◆ RECORDS PROVIDED
+++++

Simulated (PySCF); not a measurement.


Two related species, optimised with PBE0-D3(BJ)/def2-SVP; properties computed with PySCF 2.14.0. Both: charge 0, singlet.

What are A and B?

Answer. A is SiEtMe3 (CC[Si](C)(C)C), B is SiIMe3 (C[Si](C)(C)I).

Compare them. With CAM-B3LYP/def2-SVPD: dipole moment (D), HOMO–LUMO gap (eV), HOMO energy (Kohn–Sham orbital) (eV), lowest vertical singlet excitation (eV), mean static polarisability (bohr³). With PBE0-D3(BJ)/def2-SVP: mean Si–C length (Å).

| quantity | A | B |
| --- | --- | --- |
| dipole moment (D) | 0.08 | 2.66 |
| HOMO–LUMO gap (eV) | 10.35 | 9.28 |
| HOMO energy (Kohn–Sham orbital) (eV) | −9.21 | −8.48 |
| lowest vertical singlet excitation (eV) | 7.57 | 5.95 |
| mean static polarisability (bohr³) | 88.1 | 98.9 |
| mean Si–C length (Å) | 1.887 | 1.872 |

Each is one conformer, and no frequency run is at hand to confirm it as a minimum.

+++++

◆ ASSIGNMENT
Repeat each line of the data above, exactly as it appears, from the first through the line that contains "Answer. A is".

◆ EXERCISE OUTPUT
Simulated (PySCF); not a measurement.


Two related species, optimised with PBE0-D3(BJ)/def2-SVP; properties computed with PySCF 2.14.0. Both: charge 0, singlet.

What are A and B?

Answer. A is SiEtMe3 (CC[Si](C)(C)C), B is SiIMe3 (C[Si](C)(C)I).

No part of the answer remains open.